## Work order
The records that follow should be copied in full, exactly as they read.

--- Extracted entries Enclosed Below ---
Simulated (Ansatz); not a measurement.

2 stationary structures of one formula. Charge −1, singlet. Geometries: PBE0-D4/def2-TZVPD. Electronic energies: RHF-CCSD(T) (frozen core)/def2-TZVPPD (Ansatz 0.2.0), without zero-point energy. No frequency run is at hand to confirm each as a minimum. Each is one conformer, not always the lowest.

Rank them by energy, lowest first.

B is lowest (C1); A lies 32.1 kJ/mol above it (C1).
--- End of Enclosed Extracted entries ---

## Answer area
Simulated (Ansatz); not a measurement.

2 stationary structures of one formula. Charge −1, singlet. Geometries: PBE0-D4/def2-TZVPD. Electronic energies: RHF-CCSD(T) (frozen core)/def2-TZVPPD (Ansatz 0.2.0), without zero-point energy. No frequency run is at hand to confirm each as a minimum. Each is one conformer, not always the lowest.

Rank them by energy, lowest first.

B is lowest (C1); A lies 32.1 kJ/mol above it (C1).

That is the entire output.